────────────────────────────────────────
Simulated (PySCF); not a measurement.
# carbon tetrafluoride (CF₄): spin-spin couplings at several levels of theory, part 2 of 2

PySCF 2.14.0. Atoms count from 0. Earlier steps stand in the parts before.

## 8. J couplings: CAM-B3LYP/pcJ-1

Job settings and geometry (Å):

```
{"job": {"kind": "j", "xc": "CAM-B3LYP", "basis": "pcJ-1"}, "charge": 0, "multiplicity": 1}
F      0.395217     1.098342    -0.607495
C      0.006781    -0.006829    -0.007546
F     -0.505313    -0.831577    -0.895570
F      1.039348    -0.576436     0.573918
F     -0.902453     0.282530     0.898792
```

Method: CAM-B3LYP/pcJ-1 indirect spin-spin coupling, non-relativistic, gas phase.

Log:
────────────────────────────────────────

WORK REQUEST>
Exactly reproduce every line found in the records.

TASK SOLUTION>
Simulated (PySCF); not a measurement.
# carbon tetrafluoride (CF₄): spin-spin couplings at several levels of theory, part 2 of 2

PySCF 2.14.0. Atoms count from 0. Earlier steps stand in the parts before.

## 8. J couplings: CAM-B3LYP/pcJ-1

Job settings and geometry (Å):

```
{"job": {"kind": "j", "xc": "CAM-B3LYP", "basis": "pcJ-1"}, "charge": 0, "multiplicity": 1}
F      0.395217     1.098342    -0.607495
C      0.006781    -0.006829    -0.007546
F     -0.505313    -0.831577    -0.895570
F      1.039348    -0.576436     0.573918
F     -0.902453     0.282530     0.898792
```

Method: CAM-B3LYP/pcJ-1 indirect spin-spin coupling, non-relativistic, gas phase.

Log:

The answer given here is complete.